Data provided:
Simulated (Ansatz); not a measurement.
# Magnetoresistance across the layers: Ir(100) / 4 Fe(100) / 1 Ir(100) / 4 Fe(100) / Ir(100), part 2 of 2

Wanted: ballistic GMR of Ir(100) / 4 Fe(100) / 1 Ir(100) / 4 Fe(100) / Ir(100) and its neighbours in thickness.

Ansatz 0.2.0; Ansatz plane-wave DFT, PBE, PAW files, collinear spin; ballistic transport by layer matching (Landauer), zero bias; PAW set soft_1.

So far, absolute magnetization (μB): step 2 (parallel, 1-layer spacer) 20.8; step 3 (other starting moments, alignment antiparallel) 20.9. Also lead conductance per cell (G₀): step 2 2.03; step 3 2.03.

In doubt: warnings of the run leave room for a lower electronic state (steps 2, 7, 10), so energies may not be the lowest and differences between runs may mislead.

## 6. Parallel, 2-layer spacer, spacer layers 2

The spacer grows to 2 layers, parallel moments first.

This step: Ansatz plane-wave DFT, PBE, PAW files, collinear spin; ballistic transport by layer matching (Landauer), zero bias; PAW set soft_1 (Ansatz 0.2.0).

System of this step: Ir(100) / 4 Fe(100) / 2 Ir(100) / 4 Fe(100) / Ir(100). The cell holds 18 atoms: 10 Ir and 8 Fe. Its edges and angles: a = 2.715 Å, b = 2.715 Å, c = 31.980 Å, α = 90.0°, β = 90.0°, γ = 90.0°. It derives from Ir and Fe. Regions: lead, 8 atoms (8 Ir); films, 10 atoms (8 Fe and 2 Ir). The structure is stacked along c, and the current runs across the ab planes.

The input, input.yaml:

Work instruction:
Copy, please, exactly the lines that start at the first line of the data and end at the line containing "System of this", both kept and no others.

Answer area:
Simulated (Ansatz); not a measurement.
# Magnetoresistance across the layers: Ir(100) / 4 Fe(100) / 1 Ir(100) / 4 Fe(100) / Ir(100), part 2 of 2

Wanted: ballistic GMR of Ir(100) / 4 Fe(100) / 1 Ir(100) / 4 Fe(100) / Ir(100) and its neighbours in thickness.

Ansatz 0.2.0; Ansatz plane-wave DFT, PBE, PAW files, collinear spin; ballistic transport by layer matching (Landauer), zero bias; PAW set soft_1.

So far, absolute magnetization (μB): step 2 (parallel, 1-layer spacer) 20.8; step 3 (other starting moments, alignment antiparallel) 20.9. Also lead conductance per cell (G₀): step 2 2.03; step 3 2.03.

In doubt: warnings of the run leave room for a lower electronic state (steps 2, 7, 10), so energies may not be the lowest and differences between runs may mislead.

## 6. Parallel, 2-layer spacer, spacer layers 2

The spacer grows to 2 layers, parallel moments first.

This step: Ansatz plane-wave DFT, PBE, PAW files, collinear spin; ballistic transport by layer matching (Landauer), zero bias; PAW set soft_1 (Ansatz 0.2.0).

System of this step: Ir(100) / 4 Fe(100) / 2 Ir(100) / 4 Fe(100) / Ir(100). The cell holds 18 atoms: 10 Ir and 8 Fe. Its edges and angles: a = 2.715 Å, b = 2.715 Å, c = 31.980 Å, α = 90.0°, β = 90.0°, γ = 90.0°. It derives from Ir and Fe. Regions: lead, 8 atoms (8 Ir); films, 10 atoms (8 Fe and 2 Ir). The structure is stacked along c, and the current runs across the ab planes.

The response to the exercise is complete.